*** Opening of Record extracts ***

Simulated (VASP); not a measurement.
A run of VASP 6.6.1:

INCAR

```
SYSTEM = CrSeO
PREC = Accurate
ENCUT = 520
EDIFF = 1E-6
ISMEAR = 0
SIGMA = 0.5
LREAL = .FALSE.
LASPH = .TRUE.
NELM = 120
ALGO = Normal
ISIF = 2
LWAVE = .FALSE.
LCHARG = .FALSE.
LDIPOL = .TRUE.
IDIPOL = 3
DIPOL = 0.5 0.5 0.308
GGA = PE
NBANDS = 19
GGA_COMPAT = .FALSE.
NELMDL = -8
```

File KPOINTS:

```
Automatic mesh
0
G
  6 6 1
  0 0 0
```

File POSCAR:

*** Close of Record extracts ***

Brief
Every record above has to appear again, word for word.

Worked solution
Simulated (VASP); not a measurement.
A run of VASP 6.6.1:

INCAR

```
SYSTEM = CrSeO
PREC = Accurate
ENCUT = 520
EDIFF = 1E-6
ISMEAR = 0
SIGMA = 0.5
LREAL = .FALSE.
LASPH = .TRUE.
NELM = 120
ALGO = Normal
ISIF = 2
LWAVE = .FALSE.
LCHARG = .FALSE.
LDIPOL = .TRUE.
IDIPOL = 3
DIPOL = 0.5 0.5 0.308
GGA = PE
NBANDS = 19
GGA_COMPAT = .FALSE.
NELMDL = -8
```

File KPOINTS:

```
Automatic mesh
0
G
  6 6 1
  0 0 0
```

File POSCAR:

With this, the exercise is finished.